* * * * *

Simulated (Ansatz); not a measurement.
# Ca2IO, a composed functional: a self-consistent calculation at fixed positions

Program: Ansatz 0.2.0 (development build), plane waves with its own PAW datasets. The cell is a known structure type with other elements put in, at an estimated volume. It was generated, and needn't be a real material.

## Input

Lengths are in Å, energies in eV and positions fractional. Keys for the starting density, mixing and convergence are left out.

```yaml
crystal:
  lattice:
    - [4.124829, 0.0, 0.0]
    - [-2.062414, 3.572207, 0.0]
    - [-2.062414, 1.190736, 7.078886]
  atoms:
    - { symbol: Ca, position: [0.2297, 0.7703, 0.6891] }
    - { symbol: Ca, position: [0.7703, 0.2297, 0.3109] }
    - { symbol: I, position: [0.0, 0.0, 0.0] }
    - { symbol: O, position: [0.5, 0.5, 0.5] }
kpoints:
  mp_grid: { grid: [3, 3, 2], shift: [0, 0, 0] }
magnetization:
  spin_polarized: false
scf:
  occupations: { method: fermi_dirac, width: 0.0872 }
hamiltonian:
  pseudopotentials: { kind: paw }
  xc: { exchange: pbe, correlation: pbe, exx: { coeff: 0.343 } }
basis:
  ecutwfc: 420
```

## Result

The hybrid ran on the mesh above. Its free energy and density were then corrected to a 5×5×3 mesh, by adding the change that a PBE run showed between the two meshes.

* * * * *

- _Work item_
With no line skipped, output the listing in full.

- _Solution_
Simulated (Ansatz); not a measurement.
# Ca2IO, a composed functional: a self-consistent calculation at fixed positions

Program: Ansatz 0.2.0 (development build), plane waves with its own PAW datasets. The cell is a known structure type with other elements put in, at an estimated volume. It was generated, and needn't be a real material.

## Input

Lengths are in Å, energies in eV and positions fractional. Keys for the starting density, mixing and convergence are left out.

```yaml
crystal:
  lattice:
    - [4.124829, 0.0, 0.0]
    - [-2.062414, 3.572207, 0.0]
    - [-2.062414, 1.190736, 7.078886]
  atoms:
    - { symbol: Ca, position: [0.2297, 0.7703, 0.6891] }
    - { symbol: Ca, position: [0.7703, 0.2297, 0.3109] }
    - { symbol: I, position: [0.0, 0.0, 0.0] }
    - { symbol: O, position: [0.5, 0.5, 0.5] }
kpoints:
  mp_grid: { grid: [3, 3, 2], shift: [0, 0, 0] }
magnetization:
  spin_polarized: false
scf:
  occupations: { method: fermi_dirac, width: 0.0872 }
hamiltonian:
  pseudopotentials: { kind: paw }
  xc: { exchange: pbe, correlation: pbe, exx: { coeff: 0.343 } }
basis:
  ecutwfc: 420
```

## Result

The hybrid ran on the mesh above. Its free energy and density were then corrected to a 5×5×3 mesh, by adding the change that a PBE run showed between the two meshes.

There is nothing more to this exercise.